Work order: Scan the records beneath this line for the line holding "The mesh stays" and the line holding "Only quantities that", then transcribe exactly those two and all lines between.

Entries shown:
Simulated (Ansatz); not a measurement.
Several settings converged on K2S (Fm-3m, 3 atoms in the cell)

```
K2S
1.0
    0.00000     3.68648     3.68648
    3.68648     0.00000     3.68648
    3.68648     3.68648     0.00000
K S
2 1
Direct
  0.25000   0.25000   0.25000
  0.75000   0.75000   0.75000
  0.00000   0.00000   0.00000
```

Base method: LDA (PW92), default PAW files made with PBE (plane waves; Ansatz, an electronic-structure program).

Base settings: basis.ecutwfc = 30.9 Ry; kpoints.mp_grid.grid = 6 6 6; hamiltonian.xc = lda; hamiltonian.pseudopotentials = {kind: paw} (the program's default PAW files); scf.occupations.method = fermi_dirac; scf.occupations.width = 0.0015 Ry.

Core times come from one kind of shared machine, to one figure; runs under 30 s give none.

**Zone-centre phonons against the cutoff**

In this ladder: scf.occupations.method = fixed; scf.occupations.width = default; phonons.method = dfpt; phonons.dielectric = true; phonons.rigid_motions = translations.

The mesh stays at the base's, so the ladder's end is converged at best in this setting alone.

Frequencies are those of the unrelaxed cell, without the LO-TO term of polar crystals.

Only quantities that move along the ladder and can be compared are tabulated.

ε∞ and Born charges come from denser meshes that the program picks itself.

Response:
The mesh stays at the base's, so the ladder's end is converged at best in this setting alone.

Frequencies are those of the unrelaxed cell, without the LO-TO term of polar crystals.

Only quantities that move along the ladder and can be compared are tabulated.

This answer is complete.